**The data:**
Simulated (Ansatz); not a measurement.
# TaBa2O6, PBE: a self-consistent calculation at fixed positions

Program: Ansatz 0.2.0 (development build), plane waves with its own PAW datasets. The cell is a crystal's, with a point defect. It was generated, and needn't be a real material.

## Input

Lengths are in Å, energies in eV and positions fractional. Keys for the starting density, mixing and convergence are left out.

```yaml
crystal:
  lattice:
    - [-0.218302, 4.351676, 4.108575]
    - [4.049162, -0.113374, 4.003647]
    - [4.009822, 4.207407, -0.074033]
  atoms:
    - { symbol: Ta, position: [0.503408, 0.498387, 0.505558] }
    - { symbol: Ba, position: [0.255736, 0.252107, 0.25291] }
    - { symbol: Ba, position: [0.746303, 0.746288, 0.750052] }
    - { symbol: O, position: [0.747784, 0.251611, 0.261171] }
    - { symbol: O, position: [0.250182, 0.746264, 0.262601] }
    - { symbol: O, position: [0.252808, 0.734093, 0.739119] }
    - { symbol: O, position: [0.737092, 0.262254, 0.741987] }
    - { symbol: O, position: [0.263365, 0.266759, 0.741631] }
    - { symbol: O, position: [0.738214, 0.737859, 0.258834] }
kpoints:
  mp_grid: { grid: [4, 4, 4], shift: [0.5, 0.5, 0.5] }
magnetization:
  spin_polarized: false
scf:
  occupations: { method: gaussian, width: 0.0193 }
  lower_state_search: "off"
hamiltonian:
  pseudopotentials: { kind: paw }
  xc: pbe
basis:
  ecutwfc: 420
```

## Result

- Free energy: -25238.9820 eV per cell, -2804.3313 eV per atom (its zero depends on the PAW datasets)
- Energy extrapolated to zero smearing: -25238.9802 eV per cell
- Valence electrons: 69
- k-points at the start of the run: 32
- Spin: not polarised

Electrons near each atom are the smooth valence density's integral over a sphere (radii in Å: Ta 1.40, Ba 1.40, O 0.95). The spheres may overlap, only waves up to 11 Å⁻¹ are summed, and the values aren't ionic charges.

**Exercise:** Give back exactly the lines of the listing, starting with the first and ending with the one bearing "- Spin: not polarised". Add no other lines.

**Written reply:**
Simulated (Ansatz); not a measurement.
# TaBa2O6, PBE: a self-consistent calculation at fixed positions

Program: Ansatz 0.2.0 (development build), plane waves with its own PAW datasets. The cell is a crystal's, with a point defect. It was generated, and needn't be a real material.

## Input

Lengths are in Å, energies in eV and positions fractional. Keys for the starting density, mixing and convergence are left out.

```yaml
crystal:
  lattice:
    - [-0.218302, 4.351676, 4.108575]
    - [4.049162, -0.113374, 4.003647]
    - [4.009822, 4.207407, -0.074033]
  atoms:
    - { symbol: Ta, position: [0.503408, 0.498387, 0.505558] }
    - { symbol: Ba, position: [0.255736, 0.252107, 0.25291] }
    - { symbol: Ba, position: [0.746303, 0.746288, 0.750052] }
    - { symbol: O, position: [0.747784, 0.251611, 0.261171] }
    - { symbol: O, position: [0.250182, 0.746264, 0.262601] }
    - { symbol: O, position: [0.252808, 0.734093, 0.739119] }
    - { symbol: O, position: [0.737092, 0.262254, 0.741987] }
    - { symbol: O, position: [0.263365, 0.266759, 0.741631] }
    - { symbol: O, position: [0.738214, 0.737859, 0.258834] }
kpoints:
  mp_grid: { grid: [4, 4, 4], shift: [0.5, 0.5, 0.5] }
magnetization:
  spin_polarized: false
scf:
  occupations: { method: gaussian, width: 0.0193 }
  lower_state_search: "off"
hamiltonian:
  pseudopotentials: { kind: paw }
  xc: pbe
basis:
  ecutwfc: 420
```

## Result

- Free energy: -25238.9820 eV per cell, -2804.3313 eV per atom (its zero depends on the PAW datasets)
- Energy extrapolated to zero smearing: -25238.9802 eV per cell
- Valence electrons: 69
- k-points at the start of the run: 32
- Spin: not polarised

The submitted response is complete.